━━━━
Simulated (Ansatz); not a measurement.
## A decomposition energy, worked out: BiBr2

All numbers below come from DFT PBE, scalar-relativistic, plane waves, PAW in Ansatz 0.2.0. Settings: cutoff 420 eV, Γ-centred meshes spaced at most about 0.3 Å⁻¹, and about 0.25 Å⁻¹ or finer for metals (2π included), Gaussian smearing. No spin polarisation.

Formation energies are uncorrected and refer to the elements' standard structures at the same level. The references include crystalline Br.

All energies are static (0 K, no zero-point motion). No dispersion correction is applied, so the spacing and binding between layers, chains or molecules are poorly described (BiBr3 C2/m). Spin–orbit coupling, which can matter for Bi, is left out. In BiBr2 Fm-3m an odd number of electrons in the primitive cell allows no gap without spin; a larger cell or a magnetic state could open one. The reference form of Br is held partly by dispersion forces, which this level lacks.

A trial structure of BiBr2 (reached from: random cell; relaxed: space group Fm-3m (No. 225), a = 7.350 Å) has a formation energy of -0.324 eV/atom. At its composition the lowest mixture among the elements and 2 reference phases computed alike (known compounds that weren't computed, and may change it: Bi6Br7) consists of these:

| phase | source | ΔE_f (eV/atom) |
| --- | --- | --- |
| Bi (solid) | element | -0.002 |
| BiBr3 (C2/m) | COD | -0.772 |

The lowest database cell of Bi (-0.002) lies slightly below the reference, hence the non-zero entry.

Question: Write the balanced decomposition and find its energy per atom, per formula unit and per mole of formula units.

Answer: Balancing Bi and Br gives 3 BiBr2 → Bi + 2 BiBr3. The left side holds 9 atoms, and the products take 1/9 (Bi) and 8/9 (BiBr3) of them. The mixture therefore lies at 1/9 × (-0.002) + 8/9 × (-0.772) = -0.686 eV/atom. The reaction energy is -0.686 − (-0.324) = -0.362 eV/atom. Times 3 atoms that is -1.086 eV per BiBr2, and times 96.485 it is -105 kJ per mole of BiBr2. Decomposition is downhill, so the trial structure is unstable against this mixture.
━━━━

◆ BRIEF:
From the very first line of the records down to the line with "## A decomposition energy, worked out: BiBr2", please write out each line exactly, including both ends and no other lines.

◆ WRITTEN SOLUTION:
Simulated (Ansatz); not a measurement.
## A decomposition energy, worked out: BiBr2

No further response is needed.